*Exercise*
Go from the first line below to the one with "## Step 1: The structure" and print each line exactly.

Top of Material supplied

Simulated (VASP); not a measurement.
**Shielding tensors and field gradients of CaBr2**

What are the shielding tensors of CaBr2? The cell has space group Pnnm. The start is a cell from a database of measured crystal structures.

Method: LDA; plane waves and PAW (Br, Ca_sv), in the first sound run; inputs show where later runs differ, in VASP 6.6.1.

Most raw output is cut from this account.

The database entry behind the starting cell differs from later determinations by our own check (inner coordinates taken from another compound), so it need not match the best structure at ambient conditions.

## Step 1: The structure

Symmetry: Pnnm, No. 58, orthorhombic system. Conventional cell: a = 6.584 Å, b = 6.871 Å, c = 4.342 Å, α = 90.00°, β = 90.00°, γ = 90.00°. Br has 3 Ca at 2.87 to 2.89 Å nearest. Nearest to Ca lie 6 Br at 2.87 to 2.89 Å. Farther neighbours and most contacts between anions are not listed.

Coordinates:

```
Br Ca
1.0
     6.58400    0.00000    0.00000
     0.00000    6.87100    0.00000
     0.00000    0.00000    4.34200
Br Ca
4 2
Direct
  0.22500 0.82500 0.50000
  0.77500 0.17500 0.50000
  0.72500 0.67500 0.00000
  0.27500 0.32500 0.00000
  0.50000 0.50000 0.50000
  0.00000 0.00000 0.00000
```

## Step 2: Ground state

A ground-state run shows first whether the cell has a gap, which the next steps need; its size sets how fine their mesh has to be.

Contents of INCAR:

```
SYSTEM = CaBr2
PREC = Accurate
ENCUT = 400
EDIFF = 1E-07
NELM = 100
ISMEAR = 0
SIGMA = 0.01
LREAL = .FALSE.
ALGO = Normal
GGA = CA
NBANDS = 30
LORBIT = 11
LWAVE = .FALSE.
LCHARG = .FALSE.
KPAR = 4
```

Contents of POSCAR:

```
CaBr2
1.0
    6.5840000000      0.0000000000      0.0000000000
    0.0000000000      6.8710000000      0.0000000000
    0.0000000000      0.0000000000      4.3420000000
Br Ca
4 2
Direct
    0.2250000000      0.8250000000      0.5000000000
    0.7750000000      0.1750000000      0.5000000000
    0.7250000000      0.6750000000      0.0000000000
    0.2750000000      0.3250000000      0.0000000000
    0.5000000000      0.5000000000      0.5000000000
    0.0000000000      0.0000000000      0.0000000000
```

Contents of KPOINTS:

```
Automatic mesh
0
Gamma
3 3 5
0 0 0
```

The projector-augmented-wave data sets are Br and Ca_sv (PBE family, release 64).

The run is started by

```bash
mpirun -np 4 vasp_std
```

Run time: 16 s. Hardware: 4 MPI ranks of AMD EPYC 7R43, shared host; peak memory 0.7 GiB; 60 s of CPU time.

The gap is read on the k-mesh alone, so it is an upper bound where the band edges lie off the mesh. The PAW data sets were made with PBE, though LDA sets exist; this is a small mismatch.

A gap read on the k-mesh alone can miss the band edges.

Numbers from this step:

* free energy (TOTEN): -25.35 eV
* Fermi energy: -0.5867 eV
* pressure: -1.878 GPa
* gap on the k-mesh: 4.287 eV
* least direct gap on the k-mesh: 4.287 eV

Bottom of Material supplied

*Result*
Simulated (VASP); not a measurement.
**Shielding tensors and field gradients of CaBr2**

What are the shielding tensors of CaBr2? The cell has space group Pnnm. The start is a cell from a database of measured crystal structures.

Method: LDA; plane waves and PAW (Br, Ca_sv), in the first sound run; inputs show where later runs differ, in VASP 6.6.1.

Most raw output is cut from this account.

The database entry behind the starting cell differs from later determinations by our own check (inner coordinates taken from another compound), so it need not match the best structure at ambient conditions.

## Step 1: The structure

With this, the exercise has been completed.